== EXERCISE ==
Go through the entries and write each one out again unchanged.

== STUDY MATERIAL ==
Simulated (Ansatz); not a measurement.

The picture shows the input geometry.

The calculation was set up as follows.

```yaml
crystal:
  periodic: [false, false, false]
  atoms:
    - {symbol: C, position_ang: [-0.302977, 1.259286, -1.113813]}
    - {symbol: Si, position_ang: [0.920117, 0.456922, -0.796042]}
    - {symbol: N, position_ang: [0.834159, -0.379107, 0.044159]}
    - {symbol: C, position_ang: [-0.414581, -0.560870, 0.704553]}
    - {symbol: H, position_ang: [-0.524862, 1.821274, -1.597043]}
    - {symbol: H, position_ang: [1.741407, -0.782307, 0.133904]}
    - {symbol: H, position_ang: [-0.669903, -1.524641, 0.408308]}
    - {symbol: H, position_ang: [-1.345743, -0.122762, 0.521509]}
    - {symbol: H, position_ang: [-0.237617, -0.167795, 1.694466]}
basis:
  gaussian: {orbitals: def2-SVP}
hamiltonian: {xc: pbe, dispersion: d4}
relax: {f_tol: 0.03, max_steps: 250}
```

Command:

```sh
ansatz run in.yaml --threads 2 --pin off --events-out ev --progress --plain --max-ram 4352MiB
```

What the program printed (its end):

== EXERCISE ANSWER ==
Simulated (Ansatz); not a measurement.

The picture shows the input geometry.

The calculation was set up as follows.

```yaml
crystal:
  periodic: [false, false, false]
  atoms:
    - {symbol: C, position_ang: [-0.302977, 1.259286, -1.113813]}
    - {symbol: Si, position_ang: [0.920117, 0.456922, -0.796042]}
    - {symbol: N, position_ang: [0.834159, -0.379107, 0.044159]}
    - {symbol: C, position_ang: [-0.414581, -0.560870, 0.704553]}
    - {symbol: H, position_ang: [-0.524862, 1.821274, -1.597043]}
    - {symbol: H, position_ang: [1.741407, -0.782307, 0.133904]}
    - {symbol: H, position_ang: [-0.669903, -1.524641, 0.408308]}
    - {symbol: H, position_ang: [-1.345743, -0.122762, 0.521509]}
    - {symbol: H, position_ang: [-0.237617, -0.167795, 1.694466]}
basis:
  gaussian: {orbitals: def2-SVP}
hamiltonian: {xc: pbe, dispersion: d4}
relax: {f_tol: 0.03, max_steps: 250}
```

Command:

```sh
ansatz run in.yaml --threads 2 --pin off --events-out ev --progress --plain --max-ram 4352MiB
```

What the program printed (its end):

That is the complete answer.